### WORK REQUEST
Write down each entry precisely as given.

### STUDY MATERIAL
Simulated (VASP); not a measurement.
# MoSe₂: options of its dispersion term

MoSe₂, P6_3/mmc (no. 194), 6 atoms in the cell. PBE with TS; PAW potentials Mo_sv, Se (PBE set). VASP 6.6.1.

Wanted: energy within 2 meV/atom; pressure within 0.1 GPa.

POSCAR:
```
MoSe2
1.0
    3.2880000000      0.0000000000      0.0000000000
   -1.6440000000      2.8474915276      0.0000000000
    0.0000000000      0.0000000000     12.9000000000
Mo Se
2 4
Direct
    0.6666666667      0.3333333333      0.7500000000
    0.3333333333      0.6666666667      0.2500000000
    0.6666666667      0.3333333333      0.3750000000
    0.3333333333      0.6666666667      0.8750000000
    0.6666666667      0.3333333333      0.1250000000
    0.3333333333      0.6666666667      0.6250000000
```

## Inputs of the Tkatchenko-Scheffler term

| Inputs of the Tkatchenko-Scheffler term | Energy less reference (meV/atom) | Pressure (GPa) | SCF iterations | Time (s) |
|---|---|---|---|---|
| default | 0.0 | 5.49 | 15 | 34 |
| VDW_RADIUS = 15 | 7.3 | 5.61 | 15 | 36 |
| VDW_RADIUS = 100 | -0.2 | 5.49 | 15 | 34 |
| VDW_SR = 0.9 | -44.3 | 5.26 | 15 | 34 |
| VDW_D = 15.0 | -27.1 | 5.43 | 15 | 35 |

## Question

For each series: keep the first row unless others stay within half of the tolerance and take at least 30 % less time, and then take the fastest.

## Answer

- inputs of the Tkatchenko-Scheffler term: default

### YOUR SOLUTION
Simulated (VASP); not a measurement.
# MoSe₂: options of its dispersion term

MoSe₂, P6_3/mmc (no. 194), 6 atoms in the cell. PBE with TS; PAW potentials Mo_sv, Se (PBE set). VASP 6.6.1.

Wanted: energy within 2 meV/atom; pressure within 0.1 GPa.

POSCAR:
```
MoSe2
1.0
    3.2880000000      0.0000000000      0.0000000000
   -1.6440000000      2.8474915276      0.0000000000
    0.0000000000      0.0000000000     12.9000000000
Mo Se
2 4
Direct
    0.6666666667      0.3333333333      0.7500000000
    0.3333333333      0.6666666667      0.2500000000
    0.6666666667      0.3333333333      0.3750000000
    0.3333333333      0.6666666667      0.8750000000
    0.6666666667      0.3333333333      0.1250000000
    0.3333333333      0.6666666667      0.6250000000
```

## Inputs of the Tkatchenko-Scheffler term

| Inputs of the Tkatchenko-Scheffler term | Energy less reference (meV/atom) | Pressure (GPa) | SCF iterations | Time (s) |
|---|---|---|---|---|
| default | 0.0 | 5.49 | 15 | 34 |
| VDW_RADIUS = 15 | 7.3 | 5.61 | 15 | 36 |
| VDW_RADIUS = 100 | -0.2 | 5.49 | 15 | 34 |
| VDW_SR = 0.9 | -44.3 | 5.26 | 15 | 34 |
| VDW_D = 15.0 | -27.1 | 5.43 | 15 | 35 |

## Question

For each series: keep the first row unless others stay within half of the tolerance and take at least 30 % less time, and then take the fastest.

## Answer

- inputs of the Tkatchenko-Scheffler term: default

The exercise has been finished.